::::
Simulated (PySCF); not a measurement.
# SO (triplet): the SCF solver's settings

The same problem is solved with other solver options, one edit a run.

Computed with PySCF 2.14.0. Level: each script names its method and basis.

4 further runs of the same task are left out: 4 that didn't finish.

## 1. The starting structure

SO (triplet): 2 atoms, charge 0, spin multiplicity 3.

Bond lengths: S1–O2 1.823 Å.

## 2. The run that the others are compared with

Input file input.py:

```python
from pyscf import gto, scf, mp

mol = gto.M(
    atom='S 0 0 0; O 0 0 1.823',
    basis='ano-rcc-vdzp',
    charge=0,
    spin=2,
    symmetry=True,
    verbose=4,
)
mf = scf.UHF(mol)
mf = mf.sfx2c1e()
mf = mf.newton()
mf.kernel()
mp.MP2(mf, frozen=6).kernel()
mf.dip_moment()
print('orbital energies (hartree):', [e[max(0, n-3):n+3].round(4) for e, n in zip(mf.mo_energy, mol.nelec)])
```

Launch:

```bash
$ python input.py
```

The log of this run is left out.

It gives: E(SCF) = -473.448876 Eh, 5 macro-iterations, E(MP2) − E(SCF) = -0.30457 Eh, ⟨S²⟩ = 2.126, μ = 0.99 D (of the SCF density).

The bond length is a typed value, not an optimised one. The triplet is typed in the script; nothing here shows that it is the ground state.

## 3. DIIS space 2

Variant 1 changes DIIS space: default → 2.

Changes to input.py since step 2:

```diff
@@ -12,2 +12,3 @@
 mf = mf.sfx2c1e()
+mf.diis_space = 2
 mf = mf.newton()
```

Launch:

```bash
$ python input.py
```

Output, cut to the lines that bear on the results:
::::

■ WORK ORDER ■
Set the lines down exactly, from the first line of the records to the line where "## 2. The run" appears, with both ends kept.

■ RESPONSE BOX ■
Simulated (PySCF); not a measurement.
# SO (triplet): the SCF solver's settings

The same problem is solved with other solver options, one edit a run.

Computed with PySCF 2.14.0. Level: each script names its method and basis.

4 further runs of the same task are left out: 4 that didn't finish.

## 1. The starting structure

SO (triplet): 2 atoms, charge 0, spin multiplicity 3.

Bond lengths: S1–O2 1.823 Å.

## 2. The run that the others are compared with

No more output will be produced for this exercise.